■ **Assigned task**
Set down all of the records exactly, leaving none out.

---+---

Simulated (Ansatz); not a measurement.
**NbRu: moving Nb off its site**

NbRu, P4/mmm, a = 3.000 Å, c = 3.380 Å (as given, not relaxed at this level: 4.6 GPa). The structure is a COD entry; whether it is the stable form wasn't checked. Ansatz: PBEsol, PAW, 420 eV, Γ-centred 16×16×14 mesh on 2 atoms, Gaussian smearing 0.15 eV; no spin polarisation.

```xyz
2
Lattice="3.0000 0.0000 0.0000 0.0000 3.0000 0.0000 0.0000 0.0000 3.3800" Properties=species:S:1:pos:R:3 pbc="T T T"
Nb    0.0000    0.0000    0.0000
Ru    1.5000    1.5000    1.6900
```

---+---

■ **Exercise response**
Simulated (Ansatz); not a measurement.
**NbRu: moving Nb off its site**

NbRu, P4/mmm, a = 3.000 Å, c = 3.380 Å (as given, not relaxed at this level: 4.6 GPa). The structure is a COD entry; whether it is the stable form wasn't checked. Ansatz: PBEsol, PAW, 420 eV, Γ-centred 16×16×14 mesh on 2 atoms, Gaussian smearing 0.15 eV; no spin polarisation.

```xyz
2
Lattice="3.0000 0.0000 0.0000 0.0000 3.0000 0.0000 0.0000 0.0000 3.3800" Properties=species:S:1:pos:R:3 pbc="T T T"
Nb    0.0000    0.0000    0.0000
Ru    1.5000    1.5000    1.6900
```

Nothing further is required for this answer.